= = = =

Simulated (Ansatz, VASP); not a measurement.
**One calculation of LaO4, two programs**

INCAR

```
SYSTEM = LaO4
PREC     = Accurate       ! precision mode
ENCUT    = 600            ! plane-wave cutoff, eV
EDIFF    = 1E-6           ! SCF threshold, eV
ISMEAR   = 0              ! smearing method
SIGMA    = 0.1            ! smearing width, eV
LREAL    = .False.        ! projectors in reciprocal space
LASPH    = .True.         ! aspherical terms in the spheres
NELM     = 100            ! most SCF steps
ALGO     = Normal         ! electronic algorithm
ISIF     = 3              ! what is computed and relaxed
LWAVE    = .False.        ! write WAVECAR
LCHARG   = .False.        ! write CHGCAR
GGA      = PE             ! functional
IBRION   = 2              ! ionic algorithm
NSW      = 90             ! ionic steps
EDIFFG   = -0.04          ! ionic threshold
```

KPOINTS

= = = =

= Work item =
Retype each entry exactly, leaving none of them out.

= Exercise result =
Simulated (Ansatz, VASP); not a measurement.
**One calculation of LaO4, two programs**

INCAR

```
SYSTEM = LaO4
PREC     = Accurate       ! precision mode
ENCUT    = 600            ! plane-wave cutoff, eV
EDIFF    = 1E-6           ! SCF threshold, eV
ISMEAR   = 0              ! smearing method
SIGMA    = 0.1            ! smearing width, eV
LREAL    = .False.        ! projectors in reciprocal space
LASPH    = .True.         ! aspherical terms in the spheres
NELM     = 100            ! most SCF steps
ALGO     = Normal         ! electronic algorithm
ISIF     = 3              ! what is computed and relaxed
LWAVE    = .False.        ! write WAVECAR
LCHARG   = .False.        ! write CHGCAR
GGA      = PE             ! functional
IBRION   = 2              ! ionic algorithm
NSW      = 90             ! ionic steps
EDIFFG   = -0.04          ! ionic threshold
```

KPOINTS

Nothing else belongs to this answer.